☆ ☆ ☆ ☆ ☆ ☆ ☆
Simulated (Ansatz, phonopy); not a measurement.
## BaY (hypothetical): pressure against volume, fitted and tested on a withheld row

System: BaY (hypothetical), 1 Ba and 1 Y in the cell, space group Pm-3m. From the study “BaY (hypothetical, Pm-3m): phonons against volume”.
☆ ☆ ☆ ☆ ☆ ☆ ☆

- Work instruction -
A verbatim output of all the data above is needed.

- Task output -
Simulated (Ansatz, phonopy); not a measurement.
## BaY (hypothetical): pressure against volume, fitted and tested on a withheld row

System: BaY (hypothetical), 1 Ba and 1 Y in the cell, space group Pm-3m. From the study “BaY (hypothetical, Pm-3m): phonons against volume”.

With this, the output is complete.